• [Supplied information]
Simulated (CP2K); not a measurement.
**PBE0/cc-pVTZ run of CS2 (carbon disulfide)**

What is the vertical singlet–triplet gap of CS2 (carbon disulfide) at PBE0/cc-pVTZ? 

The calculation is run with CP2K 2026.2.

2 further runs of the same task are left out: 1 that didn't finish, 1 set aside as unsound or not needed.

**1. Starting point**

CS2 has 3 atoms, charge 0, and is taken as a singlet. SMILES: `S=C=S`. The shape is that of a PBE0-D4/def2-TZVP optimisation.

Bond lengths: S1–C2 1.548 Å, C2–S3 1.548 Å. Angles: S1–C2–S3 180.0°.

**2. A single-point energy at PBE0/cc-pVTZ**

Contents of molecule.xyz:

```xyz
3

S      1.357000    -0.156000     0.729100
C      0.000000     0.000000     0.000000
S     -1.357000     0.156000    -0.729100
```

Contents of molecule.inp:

• [Exercise] Everything from the first line of the records through the line containing "CS2 has 3 atoms, charge" is to be set down exactly, while later lines are left out.

• [Response area]
Simulated (CP2K); not a measurement.
**PBE0/cc-pVTZ run of CS2 (carbon disulfide)**

What is the vertical singlet–triplet gap of CS2 (carbon disulfide) at PBE0/cc-pVTZ? 

The calculation is run with CP2K 2026.2.

2 further runs of the same task are left out: 1 that didn't finish, 1 set aside as unsound or not needed.

**1. Starting point**

CS2 has 3 atoms, charge 0, and is taken as a singlet. SMILES: `S=C=S`. The shape is that of a PBE0-D4/def2-TZVP optimisation.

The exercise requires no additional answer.